The entries below contain a line with "cell and atoms" and a line with "moments: [3.64] μB". Retype exactly everything from the first down to the second, both included, and nothing else.

----------------
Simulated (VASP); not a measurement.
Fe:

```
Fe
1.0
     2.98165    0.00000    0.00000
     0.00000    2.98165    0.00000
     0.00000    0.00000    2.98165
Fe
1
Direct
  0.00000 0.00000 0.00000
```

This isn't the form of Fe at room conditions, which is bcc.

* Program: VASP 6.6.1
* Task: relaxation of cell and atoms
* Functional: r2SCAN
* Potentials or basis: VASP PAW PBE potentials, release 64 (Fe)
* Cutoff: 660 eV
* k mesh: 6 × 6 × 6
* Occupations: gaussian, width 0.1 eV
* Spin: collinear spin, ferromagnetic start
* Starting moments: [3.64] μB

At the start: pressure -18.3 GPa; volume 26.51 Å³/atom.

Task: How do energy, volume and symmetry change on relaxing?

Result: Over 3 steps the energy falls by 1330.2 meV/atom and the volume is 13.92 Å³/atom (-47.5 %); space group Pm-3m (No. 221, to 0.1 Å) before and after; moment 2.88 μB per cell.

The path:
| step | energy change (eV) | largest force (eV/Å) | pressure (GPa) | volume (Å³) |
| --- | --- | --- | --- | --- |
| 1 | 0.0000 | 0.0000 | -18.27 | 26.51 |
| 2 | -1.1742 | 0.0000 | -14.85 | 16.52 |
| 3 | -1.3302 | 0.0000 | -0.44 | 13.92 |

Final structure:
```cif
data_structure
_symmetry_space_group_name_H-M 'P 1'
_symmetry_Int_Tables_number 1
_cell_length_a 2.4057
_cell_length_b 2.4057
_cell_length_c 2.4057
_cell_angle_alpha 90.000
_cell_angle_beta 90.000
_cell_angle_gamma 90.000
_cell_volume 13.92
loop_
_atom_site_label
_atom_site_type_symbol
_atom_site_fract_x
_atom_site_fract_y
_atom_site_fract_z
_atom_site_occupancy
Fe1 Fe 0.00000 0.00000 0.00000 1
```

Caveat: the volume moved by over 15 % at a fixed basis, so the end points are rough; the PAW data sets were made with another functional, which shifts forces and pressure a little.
----------------

**Result**
* Task: relaxation of cell and atoms
* Functional: r2SCAN
* Potentials or basis: VASP PAW PBE potentials, release 64 (Fe)
* Cutoff: 660 eV
* k mesh: 6 × 6 × 6
* Occupations: gaussian, width 0.1 eV
* Spin: collinear spin, ferromagnetic start
* Starting moments: [3.64] μB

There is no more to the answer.